_Raw data_.
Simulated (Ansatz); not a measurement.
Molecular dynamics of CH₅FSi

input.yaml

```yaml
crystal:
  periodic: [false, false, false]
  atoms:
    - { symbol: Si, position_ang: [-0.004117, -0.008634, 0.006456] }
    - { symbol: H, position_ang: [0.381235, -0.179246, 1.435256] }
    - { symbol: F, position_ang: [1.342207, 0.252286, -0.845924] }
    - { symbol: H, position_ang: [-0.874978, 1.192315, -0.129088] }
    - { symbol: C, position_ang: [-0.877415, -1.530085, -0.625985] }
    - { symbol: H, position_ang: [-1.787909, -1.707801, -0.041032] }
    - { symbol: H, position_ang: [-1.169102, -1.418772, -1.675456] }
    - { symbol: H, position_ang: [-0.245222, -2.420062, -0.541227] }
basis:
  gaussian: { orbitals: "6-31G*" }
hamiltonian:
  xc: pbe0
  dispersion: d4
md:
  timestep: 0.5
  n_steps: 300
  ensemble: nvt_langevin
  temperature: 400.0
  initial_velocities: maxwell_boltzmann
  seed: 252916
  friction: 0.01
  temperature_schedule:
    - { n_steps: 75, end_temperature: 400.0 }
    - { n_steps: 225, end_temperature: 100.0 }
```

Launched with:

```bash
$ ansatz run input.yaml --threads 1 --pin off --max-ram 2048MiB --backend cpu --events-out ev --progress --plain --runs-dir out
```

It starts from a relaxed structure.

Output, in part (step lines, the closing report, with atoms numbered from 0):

_Assignment_. Please print, exactly and with nothing else, the lines from the first line of the entries through the line containing "It starts from a relaxed structure.".

_Response_.
Simulated (Ansatz); not a measurement.
Molecular dynamics of CH₅FSi

input.yaml

```yaml
crystal:
  periodic: [false, false, false]
  atoms:
    - { symbol: Si, position_ang: [-0.004117, -0.008634, 0.006456] }
    - { symbol: H, position_ang: [0.381235, -0.179246, 1.435256] }
    - { symbol: F, position_ang: [1.342207, 0.252286, -0.845924] }
    - { symbol: H, position_ang: [-0.874978, 1.192315, -0.129088] }
    - { symbol: C, position_ang: [-0.877415, -1.530085, -0.625985] }
    - { symbol: H, position_ang: [-1.787909, -1.707801, -0.041032] }
    - { symbol: H, position_ang: [-1.169102, -1.418772, -1.675456] }
    - { symbol: H, position_ang: [-0.245222, -2.420062, -0.541227] }
basis:
  gaussian: { orbitals: "6-31G*" }
hamiltonian:
  xc: pbe0
  dispersion: d4
md:
  timestep: 0.5
  n_steps: 300
  ensemble: nvt_langevin
  temperature: 400.0
  initial_velocities: maxwell_boltzmann
  seed: 252916
  friction: 0.01
  temperature_schedule:
    - { n_steps: 75, end_temperature: 400.0 }
    - { n_steps: 225, end_temperature: 100.0 }
```

Launched with:

```bash
$ ansatz run input.yaml --threads 1 --pin off --max-ram 2048MiB --backend cpu --events-out ev --progress --plain --runs-dir out
```

It starts from a relaxed structure.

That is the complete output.